Assignment -> Your output should be the lines of the data that follow, reproduced exactly from the first through the line bearing "Pm-3m (No. 221).".

Dataset content ->
+-------+
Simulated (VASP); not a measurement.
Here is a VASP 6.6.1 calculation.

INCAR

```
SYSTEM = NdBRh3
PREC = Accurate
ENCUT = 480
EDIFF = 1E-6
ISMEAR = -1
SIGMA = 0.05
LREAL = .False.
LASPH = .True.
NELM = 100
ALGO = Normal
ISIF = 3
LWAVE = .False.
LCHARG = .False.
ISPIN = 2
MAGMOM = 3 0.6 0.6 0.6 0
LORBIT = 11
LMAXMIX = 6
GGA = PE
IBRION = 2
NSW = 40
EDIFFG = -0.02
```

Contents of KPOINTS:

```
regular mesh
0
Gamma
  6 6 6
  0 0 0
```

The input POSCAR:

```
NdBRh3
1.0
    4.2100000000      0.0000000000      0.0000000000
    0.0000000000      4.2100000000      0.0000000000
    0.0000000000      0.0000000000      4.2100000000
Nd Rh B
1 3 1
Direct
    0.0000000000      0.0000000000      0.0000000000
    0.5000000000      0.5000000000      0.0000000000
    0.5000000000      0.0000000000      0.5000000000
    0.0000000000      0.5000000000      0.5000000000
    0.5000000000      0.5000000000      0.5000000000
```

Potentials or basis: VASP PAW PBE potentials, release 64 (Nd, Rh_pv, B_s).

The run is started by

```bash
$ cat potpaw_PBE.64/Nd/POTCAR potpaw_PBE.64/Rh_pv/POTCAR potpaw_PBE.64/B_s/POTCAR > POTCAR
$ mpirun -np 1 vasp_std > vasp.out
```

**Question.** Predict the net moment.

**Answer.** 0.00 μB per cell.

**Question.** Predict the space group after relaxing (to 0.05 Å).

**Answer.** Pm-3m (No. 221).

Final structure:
+-------+

Problem solution ->
Simulated (VASP); not a measurement.
Here is a VASP 6.6.1 calculation.

INCAR

```
SYSTEM = NdBRh3
PREC = Accurate
ENCUT = 480
EDIFF = 1E-6
ISMEAR = -1
SIGMA = 0.05
LREAL = .False.
LASPH = .True.
NELM = 100
ALGO = Normal
ISIF = 3
LWAVE = .False.
LCHARG = .False.
ISPIN = 2
MAGMOM = 3 0.6 0.6 0.6 0
LORBIT = 11
LMAXMIX = 6
GGA = PE
IBRION = 2
NSW = 40
EDIFFG = -0.02
```

Contents of KPOINTS:

```
regular mesh
0
Gamma
  6 6 6
  0 0 0
```

The input POSCAR:

```
NdBRh3
1.0
    4.2100000000      0.0000000000      0.0000000000
    0.0000000000      4.2100000000      0.0000000000
    0.0000000000      0.0000000000      4.2100000000
Nd Rh B
1 3 1
Direct
    0.0000000000      0.0000000000      0.0000000000
    0.5000000000      0.5000000000      0.0000000000
    0.5000000000      0.0000000000      0.5000000000
    0.0000000000      0.5000000000      0.5000000000
    0.5000000000      0.5000000000      0.5000000000
```

Potentials or basis: VASP PAW PBE potentials, release 64 (Nd, Rh_pv, B_s).

The run is started by

```bash
$ cat potpaw_PBE.64/Nd/POTCAR potpaw_PBE.64/Rh_pv/POTCAR potpaw_PBE.64/B_s/POTCAR > POTCAR
$ mpirun -np 1 vasp_std > vasp.out
```

**Question.** Predict the net moment.

**Answer.** 0.00 μB per cell.

**Question.** Predict the space group after relaxing (to 0.05 Å).

**Answer.** Pm-3m (No. 221).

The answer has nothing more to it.